[[ INFORMATION SUPPLIED open ]]

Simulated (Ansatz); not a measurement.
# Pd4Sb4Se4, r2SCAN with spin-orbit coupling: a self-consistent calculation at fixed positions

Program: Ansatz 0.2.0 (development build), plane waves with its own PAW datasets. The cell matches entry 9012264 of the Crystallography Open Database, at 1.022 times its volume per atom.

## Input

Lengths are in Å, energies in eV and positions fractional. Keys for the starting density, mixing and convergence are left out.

[[ INFORMATION SUPPLIED closed ]]

> _TASK ITEM_: Starting with the first line of the data above, copy each line exactly until you reach the line with "# Pd4Sb4Se4, r2SCAN"; include that line as well.

> _ANSWER AREA_:
Simulated (Ansatz); not a measurement.
# Pd4Sb4Se4, r2SCAN with spin-orbit coupling: a self-consistent calculation at fixed positions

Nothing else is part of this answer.